[Opening Data section section]
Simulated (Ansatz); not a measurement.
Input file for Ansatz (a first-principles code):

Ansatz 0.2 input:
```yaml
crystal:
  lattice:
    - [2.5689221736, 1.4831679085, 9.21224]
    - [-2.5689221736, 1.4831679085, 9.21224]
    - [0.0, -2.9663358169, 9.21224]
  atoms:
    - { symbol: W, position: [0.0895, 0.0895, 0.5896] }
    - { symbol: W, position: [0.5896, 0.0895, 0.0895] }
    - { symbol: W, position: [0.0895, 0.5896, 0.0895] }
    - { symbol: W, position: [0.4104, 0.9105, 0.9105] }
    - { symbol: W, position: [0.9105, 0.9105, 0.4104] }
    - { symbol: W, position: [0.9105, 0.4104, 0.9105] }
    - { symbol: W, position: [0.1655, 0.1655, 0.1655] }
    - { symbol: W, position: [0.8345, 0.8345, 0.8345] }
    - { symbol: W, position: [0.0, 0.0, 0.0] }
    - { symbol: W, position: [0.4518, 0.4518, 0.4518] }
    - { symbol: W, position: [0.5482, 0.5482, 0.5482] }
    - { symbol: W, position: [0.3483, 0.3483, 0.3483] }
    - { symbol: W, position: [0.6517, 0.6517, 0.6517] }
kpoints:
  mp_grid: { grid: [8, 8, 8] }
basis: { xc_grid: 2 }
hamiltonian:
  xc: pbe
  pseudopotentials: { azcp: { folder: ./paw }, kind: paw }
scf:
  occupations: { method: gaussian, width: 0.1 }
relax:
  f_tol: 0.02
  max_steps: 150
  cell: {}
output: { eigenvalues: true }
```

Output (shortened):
[Closing Data section section]

Action item:
Word for word, set down the complete listing once more.

Reply:
Simulated (Ansatz); not a measurement.
Input file for Ansatz (a first-principles code):

Ansatz 0.2 input:
```yaml
crystal:
  lattice:
    - [2.5689221736, 1.4831679085, 9.21224]
    - [-2.5689221736, 1.4831679085, 9.21224]
    - [0.0, -2.9663358169, 9.21224]
  atoms:
    - { symbol: W, position: [0.0895, 0.0895, 0.5896] }
    - { symbol: W, position: [0.5896, 0.0895, 0.0895] }
    - { symbol: W, position: [0.0895, 0.5896, 0.0895] }
    - { symbol: W, position: [0.4104, 0.9105, 0.9105] }
    - { symbol: W, position: [0.9105, 0.9105, 0.4104] }
    - { symbol: W, position: [0.9105, 0.4104, 0.9105] }
    - { symbol: W, position: [0.1655, 0.1655, 0.1655] }
    - { symbol: W, position: [0.8345, 0.8345, 0.8345] }
    - { symbol: W, position: [0.0, 0.0, 0.0] }
    - { symbol: W, position: [0.4518, 0.4518, 0.4518] }
    - { symbol: W, position: [0.5482, 0.5482, 0.5482] }
    - { symbol: W, position: [0.3483, 0.3483, 0.3483] }
    - { symbol: W, position: [0.6517, 0.6517, 0.6517] }
kpoints:
  mp_grid: { grid: [8, 8, 8] }
basis: { xc_grid: 2 }
hamiltonian:
  xc: pbe
  pseudopotentials: { azcp: { folder: ./paw }, kind: paw }
scf:
  occupations: { method: gaussian, width: 0.1 }
relax:
  f_tol: 0.02
  max_steps: 150
  cell: {}
output: { eigenvalues: true }
```

Output (shortened):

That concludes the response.